◆ **Record set**
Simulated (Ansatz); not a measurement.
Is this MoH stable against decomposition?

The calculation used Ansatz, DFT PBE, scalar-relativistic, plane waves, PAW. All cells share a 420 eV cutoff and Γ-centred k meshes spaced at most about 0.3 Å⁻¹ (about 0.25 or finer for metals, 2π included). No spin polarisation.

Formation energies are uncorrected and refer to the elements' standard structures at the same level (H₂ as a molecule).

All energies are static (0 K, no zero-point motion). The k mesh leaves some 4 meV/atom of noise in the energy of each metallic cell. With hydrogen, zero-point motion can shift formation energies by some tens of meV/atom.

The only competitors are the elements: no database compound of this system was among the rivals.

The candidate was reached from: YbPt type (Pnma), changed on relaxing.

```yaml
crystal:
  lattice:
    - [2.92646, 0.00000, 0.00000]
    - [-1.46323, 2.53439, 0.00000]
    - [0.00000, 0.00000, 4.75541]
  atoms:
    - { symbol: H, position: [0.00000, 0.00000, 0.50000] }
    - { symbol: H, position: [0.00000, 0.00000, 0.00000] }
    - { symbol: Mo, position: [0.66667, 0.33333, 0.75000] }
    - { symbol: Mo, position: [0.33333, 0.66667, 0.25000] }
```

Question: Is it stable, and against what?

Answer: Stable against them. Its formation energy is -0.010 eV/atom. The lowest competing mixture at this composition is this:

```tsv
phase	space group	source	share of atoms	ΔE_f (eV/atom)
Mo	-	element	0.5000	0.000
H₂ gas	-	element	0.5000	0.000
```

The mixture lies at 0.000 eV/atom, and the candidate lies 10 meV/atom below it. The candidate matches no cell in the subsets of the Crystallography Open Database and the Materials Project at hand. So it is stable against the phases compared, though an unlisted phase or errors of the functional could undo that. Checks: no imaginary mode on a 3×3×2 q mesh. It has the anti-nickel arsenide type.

◆ **Required action**
When you retype the data above, start at its first line, stop after the line containing "All energies are", and leave out everything else.

◆ **Solution**
Simulated (Ansatz); not a measurement.
Is this MoH stable against decomposition?

The calculation used Ansatz, DFT PBE, scalar-relativistic, plane waves, PAW. All cells share a 420 eV cutoff and Γ-centred k meshes spaced at most about 0.3 Å⁻¹ (about 0.25 or finer for metals, 2π included). No spin polarisation.

Formation energies are uncorrected and refer to the elements' standard structures at the same level (H₂ as a molecule).

All energies are static (0 K, no zero-point motion). The k mesh leaves some 4 meV/atom of noise in the energy of each metallic cell. With hydrogen, zero-point motion can shift formation energies by some tens of meV/atom.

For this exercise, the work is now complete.